--- ACTION ITEM ---
Once the line with "-1 | 4.099 | 0.00 | -2.12 |" is found in the entries below, print it and each following line exactly, stopping after the line with "0.00 | -12.0 |"; print nothing else.

--- INPUT DATA ---
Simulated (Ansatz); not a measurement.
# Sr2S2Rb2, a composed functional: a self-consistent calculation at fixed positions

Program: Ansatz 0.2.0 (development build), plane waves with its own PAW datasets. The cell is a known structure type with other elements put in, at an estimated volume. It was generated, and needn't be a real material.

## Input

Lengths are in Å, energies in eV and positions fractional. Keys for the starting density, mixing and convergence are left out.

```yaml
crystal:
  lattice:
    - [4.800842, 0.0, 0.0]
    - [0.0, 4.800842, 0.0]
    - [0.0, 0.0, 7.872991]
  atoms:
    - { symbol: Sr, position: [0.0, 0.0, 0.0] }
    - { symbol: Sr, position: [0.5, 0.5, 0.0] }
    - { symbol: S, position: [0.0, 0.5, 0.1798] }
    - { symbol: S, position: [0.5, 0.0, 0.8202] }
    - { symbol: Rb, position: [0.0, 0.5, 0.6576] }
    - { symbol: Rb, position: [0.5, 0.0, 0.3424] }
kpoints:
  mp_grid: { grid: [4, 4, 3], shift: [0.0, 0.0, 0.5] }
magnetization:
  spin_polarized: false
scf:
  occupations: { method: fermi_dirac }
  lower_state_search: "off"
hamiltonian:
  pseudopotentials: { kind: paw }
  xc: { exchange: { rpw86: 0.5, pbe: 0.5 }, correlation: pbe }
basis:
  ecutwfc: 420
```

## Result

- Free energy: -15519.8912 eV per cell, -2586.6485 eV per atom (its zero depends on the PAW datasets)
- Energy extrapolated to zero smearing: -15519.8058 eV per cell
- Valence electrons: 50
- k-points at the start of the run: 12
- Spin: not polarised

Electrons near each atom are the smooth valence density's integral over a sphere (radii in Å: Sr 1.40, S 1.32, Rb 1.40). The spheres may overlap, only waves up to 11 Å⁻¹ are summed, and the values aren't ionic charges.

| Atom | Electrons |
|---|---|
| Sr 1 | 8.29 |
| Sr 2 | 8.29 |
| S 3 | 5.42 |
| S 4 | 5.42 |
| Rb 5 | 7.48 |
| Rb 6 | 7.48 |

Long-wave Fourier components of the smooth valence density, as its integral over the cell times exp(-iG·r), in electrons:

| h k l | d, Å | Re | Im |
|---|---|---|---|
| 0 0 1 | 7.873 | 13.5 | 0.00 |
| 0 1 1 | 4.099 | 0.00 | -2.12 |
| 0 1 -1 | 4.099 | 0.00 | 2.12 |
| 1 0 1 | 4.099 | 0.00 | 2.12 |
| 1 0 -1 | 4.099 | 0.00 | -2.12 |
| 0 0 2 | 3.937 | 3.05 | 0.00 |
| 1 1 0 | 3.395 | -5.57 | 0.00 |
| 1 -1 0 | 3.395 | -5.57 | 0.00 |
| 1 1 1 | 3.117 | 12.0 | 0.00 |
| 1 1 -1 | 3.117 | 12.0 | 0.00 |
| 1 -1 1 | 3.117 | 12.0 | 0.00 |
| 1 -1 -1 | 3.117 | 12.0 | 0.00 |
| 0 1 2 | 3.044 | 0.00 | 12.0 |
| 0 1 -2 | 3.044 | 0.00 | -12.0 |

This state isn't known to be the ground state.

--- EXERCISE RESPONSE ---
| 1 0 -1 | 4.099 | 0.00 | -2.12 |
| 0 0 2 | 3.937 | 3.05 | 0.00 |
| 1 1 0 | 3.395 | -5.57 | 0.00 |
| 1 -1 0 | 3.395 | -5.57 | 0.00 |
| 1 1 1 | 3.117 | 12.0 | 0.00 |
| 1 1 -1 | 3.117 | 12.0 | 0.00 |
| 1 -1 1 | 3.117 | 12.0 | 0.00 |
| 1 -1 -1 | 3.117 | 12.0 | 0.00 |
| 0 1 2 | 3.044 | 0.00 | 12.0 |
| 0 1 -2 | 3.044 | 0.00 | -12.0 |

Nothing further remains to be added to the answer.